■ **Brief**
Below this sentence is a listing; return exactly its lines from the one with "and temperature add?" to the one with "limit | −110.6 | 0.0 |", both kept, and nothing more.

■ **Data listing**
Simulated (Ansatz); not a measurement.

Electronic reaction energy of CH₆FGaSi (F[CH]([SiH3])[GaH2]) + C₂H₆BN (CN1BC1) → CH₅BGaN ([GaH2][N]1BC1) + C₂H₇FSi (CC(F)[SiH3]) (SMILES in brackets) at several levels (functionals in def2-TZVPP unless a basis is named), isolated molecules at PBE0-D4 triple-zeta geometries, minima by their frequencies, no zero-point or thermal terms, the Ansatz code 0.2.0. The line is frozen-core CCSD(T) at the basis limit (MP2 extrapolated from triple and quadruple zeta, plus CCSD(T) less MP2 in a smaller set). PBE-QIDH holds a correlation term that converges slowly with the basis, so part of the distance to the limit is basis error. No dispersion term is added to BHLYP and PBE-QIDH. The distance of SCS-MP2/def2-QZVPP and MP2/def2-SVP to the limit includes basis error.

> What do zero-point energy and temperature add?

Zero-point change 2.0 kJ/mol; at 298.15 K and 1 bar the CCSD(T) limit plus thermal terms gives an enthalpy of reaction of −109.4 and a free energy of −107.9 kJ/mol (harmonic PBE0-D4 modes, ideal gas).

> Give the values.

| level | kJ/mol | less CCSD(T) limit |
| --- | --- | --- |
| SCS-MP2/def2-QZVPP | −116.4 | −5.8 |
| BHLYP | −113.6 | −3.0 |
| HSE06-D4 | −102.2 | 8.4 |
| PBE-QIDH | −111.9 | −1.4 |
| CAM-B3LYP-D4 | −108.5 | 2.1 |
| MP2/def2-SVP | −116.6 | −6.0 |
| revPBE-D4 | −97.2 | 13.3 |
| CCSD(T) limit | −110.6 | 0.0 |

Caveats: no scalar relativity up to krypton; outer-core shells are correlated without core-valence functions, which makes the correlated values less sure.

■ **Task result**
> What do zero-point energy and temperature add?

Zero-point change 2.0 kJ/mol; at 298.15 K and 1 bar the CCSD(T) limit plus thermal terms gives an enthalpy of reaction of −109.4 and a free energy of −107.9 kJ/mol (harmonic PBE0-D4 modes, ideal gas).

> Give the values.

| level | kJ/mol | less CCSD(T) limit |
| --- | --- | --- |
| SCS-MP2/def2-QZVPP | −116.4 | −5.8 |
| BHLYP | −113.6 | −3.0 |
| HSE06-D4 | −102.2 | 8.4 |
| PBE-QIDH | −111.9 | −1.4 |
| CAM-B3LYP-D4 | −108.5 | 2.1 |
| MP2/def2-SVP | −116.6 | −6.0 |
| revPBE-D4 | −97.2 | 13.3 |
| CCSD(T) limit | −110.6 | 0.0 |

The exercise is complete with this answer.